- [SOURCE MATERIAL]:
<<<<

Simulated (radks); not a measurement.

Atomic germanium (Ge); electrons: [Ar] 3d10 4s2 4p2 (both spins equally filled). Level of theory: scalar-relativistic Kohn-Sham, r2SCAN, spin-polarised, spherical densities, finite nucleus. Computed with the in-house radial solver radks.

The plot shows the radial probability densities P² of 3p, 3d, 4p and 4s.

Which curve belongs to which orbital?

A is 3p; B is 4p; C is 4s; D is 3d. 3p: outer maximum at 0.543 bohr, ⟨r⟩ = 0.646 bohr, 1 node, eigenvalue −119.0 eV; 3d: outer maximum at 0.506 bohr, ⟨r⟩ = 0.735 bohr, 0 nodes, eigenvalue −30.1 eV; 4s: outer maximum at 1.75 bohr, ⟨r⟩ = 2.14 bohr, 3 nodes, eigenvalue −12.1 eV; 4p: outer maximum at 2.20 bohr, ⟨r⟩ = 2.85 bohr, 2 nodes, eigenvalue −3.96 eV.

>>>>

- [WORK REQUEST]:
Reproduce the lines above, beginning at the line with "The plot shows" and stopping after the line with "Which curve belongs to which orbital?", exactly as they are.

- [WORKED SOLUTION]:
The plot shows the radial probability densities P² of 3p, 3d, 4p and 4s.

Which curve belongs to which orbital?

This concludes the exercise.